RECORDS SUPPLIED =
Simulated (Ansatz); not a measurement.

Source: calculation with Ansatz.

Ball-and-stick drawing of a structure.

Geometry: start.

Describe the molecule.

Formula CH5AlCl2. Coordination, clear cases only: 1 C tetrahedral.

WORK TASK =
Copy exactly the lines that run from the first line of the data to the line containing "Describe the molecule.", please, with both ends included and nothing else.

WRITTEN RESPONSE =
Simulated (Ansatz); not a measurement.

Source: calculation with Ansatz.

Ball-and-stick drawing of a structure.

Geometry: start.

Describe the molecule.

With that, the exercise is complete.